ASSIGNMENT
Only the lines from the start of the material through the line containing "The sticks are" are to be extracted, exactly as they appear.

RECORDS SHOWN
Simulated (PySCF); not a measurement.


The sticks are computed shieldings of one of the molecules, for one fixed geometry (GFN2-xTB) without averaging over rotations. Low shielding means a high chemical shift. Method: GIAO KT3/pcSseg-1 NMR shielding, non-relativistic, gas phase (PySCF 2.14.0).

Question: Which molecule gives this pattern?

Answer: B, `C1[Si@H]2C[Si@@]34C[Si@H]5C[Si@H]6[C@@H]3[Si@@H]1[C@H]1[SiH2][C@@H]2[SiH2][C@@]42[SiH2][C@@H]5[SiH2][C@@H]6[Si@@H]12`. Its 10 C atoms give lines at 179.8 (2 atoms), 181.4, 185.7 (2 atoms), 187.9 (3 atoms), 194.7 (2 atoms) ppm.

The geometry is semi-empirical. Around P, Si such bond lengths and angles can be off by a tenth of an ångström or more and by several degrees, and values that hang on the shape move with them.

EXERCISE OUTPUT
Simulated (PySCF); not a measurement.


The sticks are computed shieldings of one of the molecules, for one fixed geometry (GFN2-xTB) without averaging over rotations. Low shielding means a high chemical shift. Method: GIAO KT3/pcSseg-1 NMR shielding, non-relativistic, gas phase (PySCF 2.14.0).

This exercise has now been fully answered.